:::::

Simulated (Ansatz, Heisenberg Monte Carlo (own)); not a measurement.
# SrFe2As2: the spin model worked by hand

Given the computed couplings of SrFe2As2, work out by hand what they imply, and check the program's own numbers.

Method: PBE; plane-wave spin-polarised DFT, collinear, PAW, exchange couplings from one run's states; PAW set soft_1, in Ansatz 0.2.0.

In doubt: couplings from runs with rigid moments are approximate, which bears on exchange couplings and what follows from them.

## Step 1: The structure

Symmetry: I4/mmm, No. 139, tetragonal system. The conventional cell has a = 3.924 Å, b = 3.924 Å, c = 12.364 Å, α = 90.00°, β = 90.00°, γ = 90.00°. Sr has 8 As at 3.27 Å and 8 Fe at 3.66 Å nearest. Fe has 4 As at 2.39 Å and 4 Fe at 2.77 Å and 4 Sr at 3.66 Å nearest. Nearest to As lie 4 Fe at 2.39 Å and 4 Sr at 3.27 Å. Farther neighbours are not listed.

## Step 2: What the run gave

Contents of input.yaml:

:::::

_Requirement_: Print exactly the lines above, between the one holding "In doubt: couplings" and the one holding "## Step 2: What the run gave", inclusive, and nothing besides.

_Task response_:
In doubt: couplings from runs with rigid moments are approximate, which bears on exchange couplings and what follows from them.

## Step 1: The structure

Symmetry: I4/mmm, No. 139, tetragonal system. The conventional cell has a = 3.924 Å, b = 3.924 Å, c = 12.364 Å, α = 90.00°, β = 90.00°, γ = 90.00°. Sr has 8 As at 3.27 Å and 8 Fe at 3.66 Å nearest. Fe has 4 As at 2.39 Å and 4 Fe at 2.77 Å and 4 Sr at 3.66 Å nearest. Nearest to As lie 4 Fe at 2.39 Å and 4 Sr at 3.27 Å. Farther neighbours are not listed.

## Step 2: What the run gave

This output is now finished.